Nothing in the entries may be dropped: restate them word for word.

Entries provided section start
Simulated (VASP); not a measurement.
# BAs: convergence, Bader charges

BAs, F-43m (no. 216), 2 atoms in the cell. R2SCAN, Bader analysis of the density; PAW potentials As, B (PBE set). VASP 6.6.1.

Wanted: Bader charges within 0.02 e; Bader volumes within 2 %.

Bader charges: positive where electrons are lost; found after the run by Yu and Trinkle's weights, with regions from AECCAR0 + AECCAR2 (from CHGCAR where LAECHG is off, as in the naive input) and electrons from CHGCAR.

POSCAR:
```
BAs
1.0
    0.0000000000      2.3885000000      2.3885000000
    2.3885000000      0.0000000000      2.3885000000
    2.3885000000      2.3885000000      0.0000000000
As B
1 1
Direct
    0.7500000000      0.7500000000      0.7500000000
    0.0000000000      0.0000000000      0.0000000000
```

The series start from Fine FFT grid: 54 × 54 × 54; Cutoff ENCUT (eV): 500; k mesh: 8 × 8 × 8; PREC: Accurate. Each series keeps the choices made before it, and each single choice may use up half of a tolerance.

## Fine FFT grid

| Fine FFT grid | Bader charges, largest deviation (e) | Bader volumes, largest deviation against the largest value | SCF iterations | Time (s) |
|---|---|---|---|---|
Entries provided section end

== Exercise answer ==
Simulated (VASP); not a measurement.
# BAs: convergence, Bader charges

BAs, F-43m (no. 216), 2 atoms in the cell. R2SCAN, Bader analysis of the density; PAW potentials As, B (PBE set). VASP 6.6.1.

Wanted: Bader charges within 0.02 e; Bader volumes within 2 %.

Bader charges: positive where electrons are lost; found after the run by Yu and Trinkle's weights, with regions from AECCAR0 + AECCAR2 (from CHGCAR where LAECHG is off, as in the naive input) and electrons from CHGCAR.

POSCAR:
```
BAs
1.0
    0.0000000000      2.3885000000      2.3885000000
    2.3885000000      0.0000000000      2.3885000000
    2.3885000000      2.3885000000      0.0000000000
As B
1 1
Direct
    0.7500000000      0.7500000000      0.7500000000
    0.0000000000      0.0000000000      0.0000000000
```

The series start from Fine FFT grid: 54 × 54 × 54; Cutoff ENCUT (eV): 500; k mesh: 8 × 8 × 8; PREC: Accurate. Each series keeps the choices made before it, and each single choice may use up half of a tolerance.

## Fine FFT grid

| Fine FFT grid | Bader charges, largest deviation (e) | Bader volumes, largest deviation against the largest value | SCF iterations | Time (s) |
|---|---|---|---|---|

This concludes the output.